• _Data provided_
- - -
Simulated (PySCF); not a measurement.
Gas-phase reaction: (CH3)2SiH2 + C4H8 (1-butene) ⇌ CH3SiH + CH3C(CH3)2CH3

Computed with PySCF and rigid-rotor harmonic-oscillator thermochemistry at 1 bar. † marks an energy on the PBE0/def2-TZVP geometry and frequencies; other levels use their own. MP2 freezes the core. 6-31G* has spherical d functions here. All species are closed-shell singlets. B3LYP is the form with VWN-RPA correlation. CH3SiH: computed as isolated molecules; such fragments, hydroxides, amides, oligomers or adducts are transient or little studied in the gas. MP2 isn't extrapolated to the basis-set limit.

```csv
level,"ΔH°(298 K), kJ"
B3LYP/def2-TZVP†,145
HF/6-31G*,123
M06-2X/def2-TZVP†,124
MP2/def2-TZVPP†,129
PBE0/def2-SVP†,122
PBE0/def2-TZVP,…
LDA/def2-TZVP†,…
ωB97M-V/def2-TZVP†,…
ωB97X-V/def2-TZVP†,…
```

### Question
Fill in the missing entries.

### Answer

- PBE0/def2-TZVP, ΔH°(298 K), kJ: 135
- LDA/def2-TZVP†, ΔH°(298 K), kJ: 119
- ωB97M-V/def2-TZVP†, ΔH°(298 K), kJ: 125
- - -

Each line from the top of the material above through the line with "Gas-phase reaction: (CH3)2SiH2" must be echoed exactly, and no other line.

Simulated (PySCF); not a measurement.
Gas-phase reaction: (CH3)2SiH2 + C4H8 (1-butene) ⇌ CH3SiH + CH3C(CH3)2CH3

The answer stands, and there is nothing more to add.